## Requirement
Take the records below and copy them exactly.

## Data under study
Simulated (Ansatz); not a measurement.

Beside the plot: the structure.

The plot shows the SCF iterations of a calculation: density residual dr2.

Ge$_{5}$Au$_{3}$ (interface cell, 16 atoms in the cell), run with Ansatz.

## Written solution
Simulated (Ansatz); not a measurement.

Beside the plot: the structure.

The plot shows the SCF iterations of a calculation: density residual dr2.

Ge$_{5}$Au$_{3}$ (interface cell, 16 atoms in the cell), run with Ansatz.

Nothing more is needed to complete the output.